________

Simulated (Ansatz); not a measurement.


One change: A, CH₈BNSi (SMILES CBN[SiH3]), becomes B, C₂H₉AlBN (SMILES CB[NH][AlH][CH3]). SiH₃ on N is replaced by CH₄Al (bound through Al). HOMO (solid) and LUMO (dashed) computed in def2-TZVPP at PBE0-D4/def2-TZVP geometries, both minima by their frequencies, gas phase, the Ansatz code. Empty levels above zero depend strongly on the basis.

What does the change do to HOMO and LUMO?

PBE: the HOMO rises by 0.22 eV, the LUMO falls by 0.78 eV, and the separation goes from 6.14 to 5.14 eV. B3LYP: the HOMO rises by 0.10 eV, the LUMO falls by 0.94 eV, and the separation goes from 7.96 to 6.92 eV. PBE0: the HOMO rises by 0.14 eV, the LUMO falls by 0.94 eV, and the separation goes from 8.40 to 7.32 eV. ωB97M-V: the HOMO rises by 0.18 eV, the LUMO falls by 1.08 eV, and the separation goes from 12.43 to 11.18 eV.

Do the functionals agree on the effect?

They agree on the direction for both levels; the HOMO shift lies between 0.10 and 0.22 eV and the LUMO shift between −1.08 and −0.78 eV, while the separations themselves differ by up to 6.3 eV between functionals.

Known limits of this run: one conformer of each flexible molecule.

________

● EXERCISE
Exactly as written, reproduce the lines of the data above from the first line through the line where "What does the change do to HOMO and LUMO?" appears.

● ANSWER SPACE
Simulated (Ansatz); not a measurement.


One change: A, CH₈BNSi (SMILES CBN[SiH3]), becomes B, C₂H₉AlBN (SMILES CB[NH][AlH][CH3]). SiH₃ on N is replaced by CH₄Al (bound through Al). HOMO (solid) and LUMO (dashed) computed in def2-TZVPP at PBE0-D4/def2-TZVP geometries, both minima by their frequencies, gas phase, the Ansatz code. Empty levels above zero depend strongly on the basis.

What does the change do to HOMO and LUMO?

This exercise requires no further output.